• [RECORDS SHOWN]:
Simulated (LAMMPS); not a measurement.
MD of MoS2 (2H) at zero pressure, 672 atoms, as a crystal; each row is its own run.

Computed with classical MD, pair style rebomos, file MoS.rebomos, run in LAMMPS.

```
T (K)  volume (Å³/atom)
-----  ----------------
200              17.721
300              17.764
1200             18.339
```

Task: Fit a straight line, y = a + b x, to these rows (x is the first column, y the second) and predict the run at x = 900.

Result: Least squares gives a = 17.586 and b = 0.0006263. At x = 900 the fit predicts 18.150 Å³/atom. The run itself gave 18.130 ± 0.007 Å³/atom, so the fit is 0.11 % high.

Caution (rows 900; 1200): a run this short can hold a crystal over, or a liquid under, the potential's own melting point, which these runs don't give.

• [REQUIRED ACTION]:
Given the data above, transcribe exactly the lines from the one containing "Task: Fit a" down to the one containing "Result: Least squares", and no others.

• [EXERCISE SOLUTION]:
Task: Fit a straight line, y = a + b x, to these rows (x is the first column, y the second) and predict the run at x = 900.

Result: Least squares gives a = 17.586 and b = 0.0006263. At x = 900 the fit predicts 18.150 Å³/atom. The run itself gave 18.130 ± 0.007 Å³/atom, so the fit is 0.11 % high.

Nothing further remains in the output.